Record extracts:
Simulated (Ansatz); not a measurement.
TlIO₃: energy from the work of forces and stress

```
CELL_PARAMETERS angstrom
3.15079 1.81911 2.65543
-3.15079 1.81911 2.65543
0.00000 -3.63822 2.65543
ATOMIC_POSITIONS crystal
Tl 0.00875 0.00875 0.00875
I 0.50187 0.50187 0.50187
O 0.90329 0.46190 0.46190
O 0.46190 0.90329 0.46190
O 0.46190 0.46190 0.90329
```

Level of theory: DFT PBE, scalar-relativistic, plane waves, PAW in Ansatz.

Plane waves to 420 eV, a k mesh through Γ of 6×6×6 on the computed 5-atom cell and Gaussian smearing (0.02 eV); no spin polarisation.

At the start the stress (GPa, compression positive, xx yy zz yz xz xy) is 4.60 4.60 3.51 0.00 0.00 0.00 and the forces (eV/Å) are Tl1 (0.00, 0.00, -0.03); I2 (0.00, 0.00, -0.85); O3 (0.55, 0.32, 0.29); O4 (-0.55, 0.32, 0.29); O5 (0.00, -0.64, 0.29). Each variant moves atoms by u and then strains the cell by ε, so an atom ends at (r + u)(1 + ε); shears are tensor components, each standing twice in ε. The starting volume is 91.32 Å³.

Requirement:
Could you write out exactly the lines above, starting at the first one and ending with the line that has "Plane waves to"?

Exercise output:
Simulated (Ansatz); not a measurement.
TlIO₃: energy from the work of forces and stress

```
CELL_PARAMETERS angstrom
3.15079 1.81911 2.65543
-3.15079 1.81911 2.65543
0.00000 -3.63822 2.65543
ATOMIC_POSITIONS crystal
Tl 0.00875 0.00875 0.00875
I 0.50187 0.50187 0.50187
O 0.90329 0.46190 0.46190
O 0.46190 0.90329 0.46190
O 0.46190 0.46190 0.90329
```

Level of theory: DFT PBE, scalar-relativistic, plane waves, PAW in Ansatz.

Plane waves to 420 eV, a k mesh through Γ of 6×6×6 on the computed 5-atom cell and Gaussian smearing (0.02 eV); no spin polarisation.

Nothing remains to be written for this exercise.